● **Activity**
Please return, with no alterations, the lines below from the very first through the one that contains "The width of the top valence band increases".

● **Stored data**
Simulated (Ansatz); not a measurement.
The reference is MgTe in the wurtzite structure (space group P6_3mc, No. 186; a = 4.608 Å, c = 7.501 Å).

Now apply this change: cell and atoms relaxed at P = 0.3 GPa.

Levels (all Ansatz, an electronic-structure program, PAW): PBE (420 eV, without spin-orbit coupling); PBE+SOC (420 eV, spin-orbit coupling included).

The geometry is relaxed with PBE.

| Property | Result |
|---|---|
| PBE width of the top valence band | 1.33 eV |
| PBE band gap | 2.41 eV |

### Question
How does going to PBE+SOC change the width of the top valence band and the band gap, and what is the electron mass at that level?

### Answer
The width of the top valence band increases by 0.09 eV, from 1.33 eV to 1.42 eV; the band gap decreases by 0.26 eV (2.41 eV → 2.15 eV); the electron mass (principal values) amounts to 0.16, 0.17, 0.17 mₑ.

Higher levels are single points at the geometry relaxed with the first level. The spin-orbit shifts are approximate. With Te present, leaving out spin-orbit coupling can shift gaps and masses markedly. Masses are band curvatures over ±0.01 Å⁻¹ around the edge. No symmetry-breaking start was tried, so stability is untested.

● **Response box**
Simulated (Ansatz); not a measurement.
The reference is MgTe in the wurtzite structure (space group P6_3mc, No. 186; a = 4.608 Å, c = 7.501 Å).

Now apply this change: cell and atoms relaxed at P = 0.3 GPa.

Levels (all Ansatz, an electronic-structure program, PAW): PBE (420 eV, without spin-orbit coupling); PBE+SOC (420 eV, spin-orbit coupling included).

The geometry is relaxed with PBE.

| Property | Result |
|---|---|
| PBE width of the top valence band | 1.33 eV |
| PBE band gap | 2.41 eV |

### Question
How does going to PBE+SOC change the width of the top valence band and the band gap, and what is the electron mass at that level?

### Answer
The width of the top valence band increases by 0.09 eV, from 1.33 eV to 1.42 eV; the band gap decreases by 0.26 eV (2.41 eV → 2.15 eV); the electron mass (principal values) amounts to 0.16, 0.17, 0.17 mₑ.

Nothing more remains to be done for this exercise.